Work task: Return, exactly as written, every line from the first line of the data below through the line that contains "to begin with**".

Data shown:
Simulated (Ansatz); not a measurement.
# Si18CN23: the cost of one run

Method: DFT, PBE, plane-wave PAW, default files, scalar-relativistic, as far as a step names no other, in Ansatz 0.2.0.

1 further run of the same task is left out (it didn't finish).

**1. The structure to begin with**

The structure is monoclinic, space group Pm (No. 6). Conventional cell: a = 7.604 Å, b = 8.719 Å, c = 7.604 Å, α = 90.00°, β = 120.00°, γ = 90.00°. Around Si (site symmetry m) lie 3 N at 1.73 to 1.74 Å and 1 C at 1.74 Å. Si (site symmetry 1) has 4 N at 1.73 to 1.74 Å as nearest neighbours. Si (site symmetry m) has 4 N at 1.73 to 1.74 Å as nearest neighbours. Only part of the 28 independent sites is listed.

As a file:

Written reply:
Simulated (Ansatz); not a measurement.
# Si18CN23: the cost of one run

Method: DFT, PBE, plane-wave PAW, default files, scalar-relativistic, as far as a step names no other, in Ansatz 0.2.0.

1 further run of the same task is left out (it didn't finish).

**1. The structure to begin with**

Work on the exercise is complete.